REQUIREMENT.
The required output is the lines below from the line containing "- Spin: not polarised" to the line containing "Li 2 | 2.24 |", inclusive, retyped exactly. No other lines belong in it.

=======

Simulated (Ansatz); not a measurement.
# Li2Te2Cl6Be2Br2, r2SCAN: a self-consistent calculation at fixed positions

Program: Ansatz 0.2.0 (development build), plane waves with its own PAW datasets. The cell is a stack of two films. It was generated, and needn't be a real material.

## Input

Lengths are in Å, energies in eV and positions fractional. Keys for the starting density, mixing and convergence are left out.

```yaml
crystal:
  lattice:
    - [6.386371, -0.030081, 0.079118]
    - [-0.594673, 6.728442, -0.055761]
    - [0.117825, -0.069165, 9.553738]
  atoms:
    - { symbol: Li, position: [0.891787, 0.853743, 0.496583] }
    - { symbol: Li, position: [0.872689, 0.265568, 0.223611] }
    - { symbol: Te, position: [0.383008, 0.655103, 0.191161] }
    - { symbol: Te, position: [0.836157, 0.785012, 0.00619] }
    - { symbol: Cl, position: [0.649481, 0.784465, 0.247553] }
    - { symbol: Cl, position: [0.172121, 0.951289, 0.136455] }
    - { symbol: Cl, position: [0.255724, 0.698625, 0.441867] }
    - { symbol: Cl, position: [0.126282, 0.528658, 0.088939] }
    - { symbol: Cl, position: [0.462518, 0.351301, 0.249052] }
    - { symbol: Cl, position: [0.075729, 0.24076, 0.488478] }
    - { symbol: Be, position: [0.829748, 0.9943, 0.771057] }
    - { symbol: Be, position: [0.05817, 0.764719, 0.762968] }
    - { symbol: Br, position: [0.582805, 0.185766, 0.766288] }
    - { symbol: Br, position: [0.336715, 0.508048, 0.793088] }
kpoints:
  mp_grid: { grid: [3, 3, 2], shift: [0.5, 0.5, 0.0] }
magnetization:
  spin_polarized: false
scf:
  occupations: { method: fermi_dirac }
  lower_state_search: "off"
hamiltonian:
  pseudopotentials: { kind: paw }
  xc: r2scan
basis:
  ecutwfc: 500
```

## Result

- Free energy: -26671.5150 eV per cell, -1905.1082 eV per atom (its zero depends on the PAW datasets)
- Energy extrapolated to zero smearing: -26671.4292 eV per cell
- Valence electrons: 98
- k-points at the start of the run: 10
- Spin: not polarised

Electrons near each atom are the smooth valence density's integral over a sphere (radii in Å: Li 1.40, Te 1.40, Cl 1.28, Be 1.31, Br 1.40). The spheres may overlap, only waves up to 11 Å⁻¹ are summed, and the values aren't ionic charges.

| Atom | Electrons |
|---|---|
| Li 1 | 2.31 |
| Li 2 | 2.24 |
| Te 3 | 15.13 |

=======

ANSWER AREA.
- Spin: not polarised

Electrons near each atom are the smooth valence density's integral over a sphere (radii in Å: Li 1.40, Te 1.40, Cl 1.28, Be 1.31, Br 1.40). The spheres may overlap, only waves up to 11 Å⁻¹ are summed, and the values aren't ionic charges.

| Atom | Electrons |
|---|---|
| Li 1 | 2.31 |
| Li 2 | 2.24 |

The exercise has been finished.